_WORK ORDER_
Repeat exactly, please, the opening lines of the data below, through and including the line where "Cl atoms on" sits.

_INFORMATION SUPPLIED_
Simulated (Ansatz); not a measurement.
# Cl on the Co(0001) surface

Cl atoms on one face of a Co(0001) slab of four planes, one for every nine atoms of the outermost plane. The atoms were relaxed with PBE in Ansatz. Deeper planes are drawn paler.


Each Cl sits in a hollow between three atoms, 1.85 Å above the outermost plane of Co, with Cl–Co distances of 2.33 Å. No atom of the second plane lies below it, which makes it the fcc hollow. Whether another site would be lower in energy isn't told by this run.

_WRITTEN SOLUTION_
Simulated (Ansatz); not a measurement.
# Cl on the Co(0001) surface

Cl atoms on one face of a Co(0001) slab of four planes, one for every nine atoms of the outermost plane. The atoms were relaxed with PBE in Ansatz. Deeper planes are drawn paler.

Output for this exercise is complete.